Assigned task:
Repeat the stretch of entries below from the line with "C2–C3–C4 | 146.6 |" through the line with "The 6 heavy". Include both ends and add nothing.

Data section:
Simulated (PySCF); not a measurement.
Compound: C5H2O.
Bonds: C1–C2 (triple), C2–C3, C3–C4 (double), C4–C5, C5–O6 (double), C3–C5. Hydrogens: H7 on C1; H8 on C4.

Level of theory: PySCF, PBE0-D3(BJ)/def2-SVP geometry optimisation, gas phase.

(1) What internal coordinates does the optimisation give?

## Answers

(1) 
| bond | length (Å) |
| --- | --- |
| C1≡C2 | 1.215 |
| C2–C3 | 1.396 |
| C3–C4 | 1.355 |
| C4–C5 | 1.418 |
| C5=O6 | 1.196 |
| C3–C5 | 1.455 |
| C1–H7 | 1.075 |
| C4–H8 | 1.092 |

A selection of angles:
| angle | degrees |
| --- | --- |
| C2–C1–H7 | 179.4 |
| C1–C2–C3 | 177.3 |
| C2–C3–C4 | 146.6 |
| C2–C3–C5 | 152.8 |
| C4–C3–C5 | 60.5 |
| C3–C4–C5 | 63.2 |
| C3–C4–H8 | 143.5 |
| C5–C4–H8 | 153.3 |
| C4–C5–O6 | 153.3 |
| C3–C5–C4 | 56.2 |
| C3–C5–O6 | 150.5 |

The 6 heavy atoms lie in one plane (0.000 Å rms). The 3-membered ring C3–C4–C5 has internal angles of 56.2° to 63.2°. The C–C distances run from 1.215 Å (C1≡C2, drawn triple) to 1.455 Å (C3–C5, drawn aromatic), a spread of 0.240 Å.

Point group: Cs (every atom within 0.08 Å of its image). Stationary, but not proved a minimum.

Task result:
| C2–C3–C4 | 146.6 |
| C2–C3–C5 | 152.8 |
| C4–C3–C5 | 60.5 |
| C3–C4–C5 | 63.2 |
| C3–C4–H8 | 143.5 |
| C5–C4–H8 | 153.3 |
| C4–C5–O6 | 153.3 |
| C3–C5–C4 | 56.2 |
| C3–C5–O6 | 150.5 |

The 6 heavy atoms lie in one plane (0.000 Å rms). The 3-membered ring C3–C4–C5 has internal angles of 56.2° to 63.2°. The C–C distances run from 1.215 Å (C1≡C2, drawn triple) to 1.455 Å (C3–C5, drawn aromatic), a spread of 0.240 Å.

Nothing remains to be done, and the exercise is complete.